DATASET -
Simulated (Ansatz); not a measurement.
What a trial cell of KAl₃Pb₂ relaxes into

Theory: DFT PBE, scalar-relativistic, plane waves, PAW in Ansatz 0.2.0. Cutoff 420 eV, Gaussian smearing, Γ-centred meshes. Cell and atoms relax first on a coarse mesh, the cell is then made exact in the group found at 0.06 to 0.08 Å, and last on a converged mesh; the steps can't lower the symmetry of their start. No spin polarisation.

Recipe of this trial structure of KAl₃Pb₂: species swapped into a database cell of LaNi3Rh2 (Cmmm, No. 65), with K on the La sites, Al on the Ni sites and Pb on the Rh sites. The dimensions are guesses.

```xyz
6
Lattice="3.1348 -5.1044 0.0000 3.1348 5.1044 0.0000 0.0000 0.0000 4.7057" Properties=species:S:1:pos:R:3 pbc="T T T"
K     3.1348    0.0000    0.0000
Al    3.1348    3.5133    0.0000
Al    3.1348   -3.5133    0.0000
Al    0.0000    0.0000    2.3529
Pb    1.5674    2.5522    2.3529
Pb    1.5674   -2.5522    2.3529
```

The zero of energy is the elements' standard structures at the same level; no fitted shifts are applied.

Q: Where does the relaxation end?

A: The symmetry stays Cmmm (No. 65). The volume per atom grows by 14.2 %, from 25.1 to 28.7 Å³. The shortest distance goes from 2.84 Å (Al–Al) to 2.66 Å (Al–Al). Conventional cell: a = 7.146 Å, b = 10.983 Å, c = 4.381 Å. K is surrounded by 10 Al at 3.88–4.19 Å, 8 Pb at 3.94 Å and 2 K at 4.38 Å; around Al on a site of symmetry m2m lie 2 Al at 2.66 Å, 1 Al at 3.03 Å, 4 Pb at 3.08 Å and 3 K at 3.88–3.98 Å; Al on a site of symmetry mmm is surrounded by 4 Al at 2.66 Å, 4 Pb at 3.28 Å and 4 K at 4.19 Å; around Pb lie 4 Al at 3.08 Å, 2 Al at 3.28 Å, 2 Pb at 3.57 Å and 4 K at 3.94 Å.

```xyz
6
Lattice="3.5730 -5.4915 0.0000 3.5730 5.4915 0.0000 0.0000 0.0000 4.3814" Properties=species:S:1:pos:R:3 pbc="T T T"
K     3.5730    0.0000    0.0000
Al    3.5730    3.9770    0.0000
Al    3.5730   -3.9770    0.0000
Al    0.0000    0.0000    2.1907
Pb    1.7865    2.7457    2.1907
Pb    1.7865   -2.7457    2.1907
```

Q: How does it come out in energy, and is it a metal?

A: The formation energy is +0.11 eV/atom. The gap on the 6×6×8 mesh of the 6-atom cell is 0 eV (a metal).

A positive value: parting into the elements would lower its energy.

WORK ITEM - Begin with the line that has "Q: How does" in the listing above and end after the line that has "A: The formation"; output those lines exactly.

RESPONSE -
Q: How does it come out in energy, and is it a metal?

A: The formation energy is +0.11 eV/atom. The gap on the 6×6×8 mesh of the 6-atom cell is 0 eV (a metal).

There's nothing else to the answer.